Work order.
When you reach the line in the data below that contains "G0W0 and RPA", please start repeating lines exactly, and stop after the line that contains "the Hartree-Fock start**", repeating nothing else.

◆ ◆ ◆

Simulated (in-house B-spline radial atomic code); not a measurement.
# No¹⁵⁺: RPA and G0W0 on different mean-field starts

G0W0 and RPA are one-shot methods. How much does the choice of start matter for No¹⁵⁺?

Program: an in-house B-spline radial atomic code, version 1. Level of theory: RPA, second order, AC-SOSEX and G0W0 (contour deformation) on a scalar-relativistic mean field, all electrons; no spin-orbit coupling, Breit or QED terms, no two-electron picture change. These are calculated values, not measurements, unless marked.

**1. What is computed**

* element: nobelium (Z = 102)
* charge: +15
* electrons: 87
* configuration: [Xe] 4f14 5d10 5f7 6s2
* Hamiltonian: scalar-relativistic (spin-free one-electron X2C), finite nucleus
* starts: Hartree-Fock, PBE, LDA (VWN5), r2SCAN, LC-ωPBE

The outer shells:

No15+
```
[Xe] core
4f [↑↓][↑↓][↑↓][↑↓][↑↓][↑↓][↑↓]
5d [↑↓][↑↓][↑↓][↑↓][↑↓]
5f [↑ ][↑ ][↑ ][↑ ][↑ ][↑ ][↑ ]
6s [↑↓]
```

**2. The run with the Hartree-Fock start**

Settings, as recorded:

◆ ◆ ◆

Response area.
G0W0 and RPA are one-shot methods. How much does the choice of start matter for No¹⁵⁺?

Program: an in-house B-spline radial atomic code, version 1. Level of theory: RPA, second order, AC-SOSEX and G0W0 (contour deformation) on a scalar-relativistic mean field, all electrons; no spin-orbit coupling, Breit or QED terms, no two-electron picture change. These are calculated values, not measurements, unless marked.

**1. What is computed**

* element: nobelium (Z = 102)
* charge: +15
* electrons: 87
* configuration: [Xe] 4f14 5d10 5f7 6s2
* Hamiltonian: scalar-relativistic (spin-free one-electron X2C), finite nucleus
* starts: Hartree-Fock, PBE, LDA (VWN5), r2SCAN, LC-ωPBE

The outer shells:

No15+
```
[Xe] core
4f [↑↓][↑↓][↑↓][↑↓][↑↓][↑↓][↑↓]
5d [↑↓][↑↓][↑↓][↑↓][↑↓]
5f [↑ ][↑ ][↑ ][↑ ][↑ ][↑ ][↑ ]
6s [↑↓]
```

**2. The run with the Hartree-Fock start**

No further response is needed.